[Extracted entries Boundary: Start]
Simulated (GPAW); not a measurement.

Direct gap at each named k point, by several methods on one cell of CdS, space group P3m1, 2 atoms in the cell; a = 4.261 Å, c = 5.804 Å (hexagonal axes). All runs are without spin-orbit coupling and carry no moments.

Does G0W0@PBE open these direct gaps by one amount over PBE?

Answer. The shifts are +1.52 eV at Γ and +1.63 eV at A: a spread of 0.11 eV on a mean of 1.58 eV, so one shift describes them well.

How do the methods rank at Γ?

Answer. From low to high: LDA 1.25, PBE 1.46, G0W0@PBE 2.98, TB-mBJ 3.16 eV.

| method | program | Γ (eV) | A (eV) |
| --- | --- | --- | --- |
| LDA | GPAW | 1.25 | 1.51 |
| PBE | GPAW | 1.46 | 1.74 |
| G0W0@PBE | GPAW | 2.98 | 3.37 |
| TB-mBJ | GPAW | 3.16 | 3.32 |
[Extracted entries Boundary: End]

(Task item):
Give back the entries above exactly as they are, from their first line through the line that contains "2.98 | 3.37 |", both included, with nothing else.

(Exercise solution):
Simulated (GPAW); not a measurement.

Direct gap at each named k point, by several methods on one cell of CdS, space group P3m1, 2 atoms in the cell; a = 4.261 Å, c = 5.804 Å (hexagonal axes). All runs are without spin-orbit coupling and carry no moments.

Does G0W0@PBE open these direct gaps by one amount over PBE?

Answer. The shifts are +1.52 eV at Γ and +1.63 eV at A: a spread of 0.11 eV on a mean of 1.58 eV, so one shift describes them well.

How do the methods rank at Γ?

Answer. From low to high: LDA 1.25, PBE 1.46, G0W0@PBE 2.98, TB-mBJ 3.16 eV.

| method | program | Γ (eV) | A (eV) |
| --- | --- | --- | --- |
| LDA | GPAW | 1.25 | 1.51 |
| PBE | GPAW | 1.46 | 1.74 |
| G0W0@PBE | GPAW | 2.98 | 3.37 |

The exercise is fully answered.